* Brief
Return, in their exact form, the lines that lie between the start of the data below and the line containing "VASP 6.6.1, plane", with both ends included.

★ ★ ★ ★ ★

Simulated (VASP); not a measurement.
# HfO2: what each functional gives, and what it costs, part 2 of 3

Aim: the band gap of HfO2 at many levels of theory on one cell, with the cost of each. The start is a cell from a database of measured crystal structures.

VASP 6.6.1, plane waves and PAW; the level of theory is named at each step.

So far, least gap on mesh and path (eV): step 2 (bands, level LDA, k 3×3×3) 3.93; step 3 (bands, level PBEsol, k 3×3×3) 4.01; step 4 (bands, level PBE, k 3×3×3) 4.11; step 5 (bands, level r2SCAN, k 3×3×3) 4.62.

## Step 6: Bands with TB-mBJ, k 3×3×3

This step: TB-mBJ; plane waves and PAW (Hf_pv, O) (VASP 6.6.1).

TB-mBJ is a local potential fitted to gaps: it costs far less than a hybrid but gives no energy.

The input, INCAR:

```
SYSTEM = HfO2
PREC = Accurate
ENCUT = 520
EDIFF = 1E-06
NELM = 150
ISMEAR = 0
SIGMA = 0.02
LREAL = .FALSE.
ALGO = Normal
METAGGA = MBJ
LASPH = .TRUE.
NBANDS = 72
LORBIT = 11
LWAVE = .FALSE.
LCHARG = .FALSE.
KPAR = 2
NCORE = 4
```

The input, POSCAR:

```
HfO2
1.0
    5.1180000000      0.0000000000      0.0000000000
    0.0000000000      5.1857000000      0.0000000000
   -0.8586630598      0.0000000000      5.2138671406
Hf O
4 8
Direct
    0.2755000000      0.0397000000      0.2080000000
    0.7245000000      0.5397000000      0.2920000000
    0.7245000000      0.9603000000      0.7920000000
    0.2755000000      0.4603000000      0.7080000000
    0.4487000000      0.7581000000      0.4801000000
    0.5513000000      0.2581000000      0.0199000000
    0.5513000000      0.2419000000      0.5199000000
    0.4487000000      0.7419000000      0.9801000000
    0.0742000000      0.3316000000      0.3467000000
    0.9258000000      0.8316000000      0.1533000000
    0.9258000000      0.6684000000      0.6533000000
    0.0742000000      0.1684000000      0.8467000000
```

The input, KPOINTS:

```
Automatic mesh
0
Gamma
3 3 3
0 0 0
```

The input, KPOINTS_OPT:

★ ★ ★ ★ ★

* Problem solution
Simulated (VASP); not a measurement.
# HfO2: what each functional gives, and what it costs, part 2 of 3

Aim: the band gap of HfO2 at many levels of theory on one cell, with the cost of each. The start is a cell from a database of measured crystal structures.

VASP 6.6.1, plane waves and PAW; the level of theory is named at each step.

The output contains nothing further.